> **Brief**: Exact repetition of every record is required.

> **Supplied material**:
= = = =
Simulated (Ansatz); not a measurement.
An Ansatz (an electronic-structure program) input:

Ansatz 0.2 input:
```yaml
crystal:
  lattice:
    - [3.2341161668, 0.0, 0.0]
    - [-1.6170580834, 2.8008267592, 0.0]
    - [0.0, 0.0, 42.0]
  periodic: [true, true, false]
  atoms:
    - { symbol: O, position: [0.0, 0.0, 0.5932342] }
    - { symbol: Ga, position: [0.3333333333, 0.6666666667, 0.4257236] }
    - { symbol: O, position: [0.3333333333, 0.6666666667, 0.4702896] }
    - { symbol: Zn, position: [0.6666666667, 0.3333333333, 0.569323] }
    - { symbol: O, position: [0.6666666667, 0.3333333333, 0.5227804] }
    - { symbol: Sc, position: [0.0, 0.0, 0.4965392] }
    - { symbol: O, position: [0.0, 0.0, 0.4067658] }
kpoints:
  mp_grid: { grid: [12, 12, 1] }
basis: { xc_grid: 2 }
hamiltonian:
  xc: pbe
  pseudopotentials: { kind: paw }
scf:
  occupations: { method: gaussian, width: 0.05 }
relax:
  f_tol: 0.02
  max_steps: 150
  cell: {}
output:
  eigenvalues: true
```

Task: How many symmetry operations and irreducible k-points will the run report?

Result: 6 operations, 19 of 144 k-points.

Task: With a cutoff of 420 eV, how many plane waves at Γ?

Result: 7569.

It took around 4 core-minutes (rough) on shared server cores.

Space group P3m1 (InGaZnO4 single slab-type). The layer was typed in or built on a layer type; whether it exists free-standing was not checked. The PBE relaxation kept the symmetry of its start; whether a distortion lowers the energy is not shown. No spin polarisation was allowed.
= = = =

> **Your response**:
Simulated (Ansatz); not a measurement.
An Ansatz (an electronic-structure program) input:

Ansatz 0.2 input:
```yaml
crystal:
  lattice:
    - [3.2341161668, 0.0, 0.0]
    - [-1.6170580834, 2.8008267592, 0.0]
    - [0.0, 0.0, 42.0]
  periodic: [true, true, false]
  atoms:
    - { symbol: O, position: [0.0, 0.0, 0.5932342] }
    - { symbol: Ga, position: [0.3333333333, 0.6666666667, 0.4257236] }
    - { symbol: O, position: [0.3333333333, 0.6666666667, 0.4702896] }
    - { symbol: Zn, position: [0.6666666667, 0.3333333333, 0.569323] }
    - { symbol: O, position: [0.6666666667, 0.3333333333, 0.5227804] }
    - { symbol: Sc, position: [0.0, 0.0, 0.4965392] }
    - { symbol: O, position: [0.0, 0.0, 0.4067658] }
kpoints:
  mp_grid: { grid: [12, 12, 1] }
basis: { xc_grid: 2 }
hamiltonian:
  xc: pbe
  pseudopotentials: { kind: paw }
scf:
  occupations: { method: gaussian, width: 0.05 }
relax:
  f_tol: 0.02
  max_steps: 150
  cell: {}
output:
  eigenvalues: true
```

Task: How many symmetry operations and irreducible k-points will the run report?

Result: 6 operations, 19 of 144 k-points.

Task: With a cutoff of 420 eV, how many plane waves at Γ?

Result: 7569.

It took around 4 core-minutes (rough) on shared server cores.

Space group P3m1 (InGaZnO4 single slab-type). The layer was typed in or built on a layer type; whether it exists free-standing was not checked. The PBE relaxation kept the symmetry of its start; whether a distortion lowers the energy is not shown. No spin polarisation was allowed.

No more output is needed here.